▼

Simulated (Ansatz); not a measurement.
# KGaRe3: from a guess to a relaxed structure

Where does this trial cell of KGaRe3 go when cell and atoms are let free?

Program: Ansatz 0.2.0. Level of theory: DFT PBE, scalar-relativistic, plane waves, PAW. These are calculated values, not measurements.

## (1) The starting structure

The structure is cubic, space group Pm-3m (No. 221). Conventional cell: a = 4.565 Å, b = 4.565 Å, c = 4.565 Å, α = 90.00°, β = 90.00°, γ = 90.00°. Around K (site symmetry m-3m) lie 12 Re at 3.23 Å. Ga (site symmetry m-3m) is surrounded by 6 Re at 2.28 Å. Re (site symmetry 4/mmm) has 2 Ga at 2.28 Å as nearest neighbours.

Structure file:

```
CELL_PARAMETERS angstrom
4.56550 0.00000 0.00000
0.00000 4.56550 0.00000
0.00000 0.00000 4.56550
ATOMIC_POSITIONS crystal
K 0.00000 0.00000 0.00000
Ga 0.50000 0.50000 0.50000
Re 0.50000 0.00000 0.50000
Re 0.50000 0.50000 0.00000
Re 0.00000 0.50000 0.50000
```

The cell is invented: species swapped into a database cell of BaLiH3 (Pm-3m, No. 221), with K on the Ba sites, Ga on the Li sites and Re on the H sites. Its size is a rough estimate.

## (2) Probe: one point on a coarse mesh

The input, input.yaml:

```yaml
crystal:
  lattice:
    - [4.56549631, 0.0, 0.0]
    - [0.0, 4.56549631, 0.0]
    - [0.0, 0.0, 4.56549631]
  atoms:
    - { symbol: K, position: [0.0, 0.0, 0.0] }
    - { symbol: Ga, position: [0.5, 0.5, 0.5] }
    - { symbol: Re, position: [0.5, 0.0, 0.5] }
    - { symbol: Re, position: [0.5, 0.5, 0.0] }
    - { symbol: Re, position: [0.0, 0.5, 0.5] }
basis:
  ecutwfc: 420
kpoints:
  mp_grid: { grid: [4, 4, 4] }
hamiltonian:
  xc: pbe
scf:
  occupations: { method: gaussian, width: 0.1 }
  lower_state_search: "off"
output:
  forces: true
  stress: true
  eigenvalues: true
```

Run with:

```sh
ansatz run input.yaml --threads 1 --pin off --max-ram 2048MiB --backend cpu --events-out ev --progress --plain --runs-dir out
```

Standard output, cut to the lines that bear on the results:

▲

→ **Required action**
Repeat exactly the lines of the material above, taking the first line, the line with "## (1) The starting structure", and every line between them.

→ **Problem solution**
Simulated (Ansatz); not a measurement.
# KGaRe3: from a guess to a relaxed structure

Where does this trial cell of KGaRe3 go when cell and atoms are let free?

Program: Ansatz 0.2.0. Level of theory: DFT PBE, scalar-relativistic, plane waves, PAW. These are calculated values, not measurements.

## (1) The starting structure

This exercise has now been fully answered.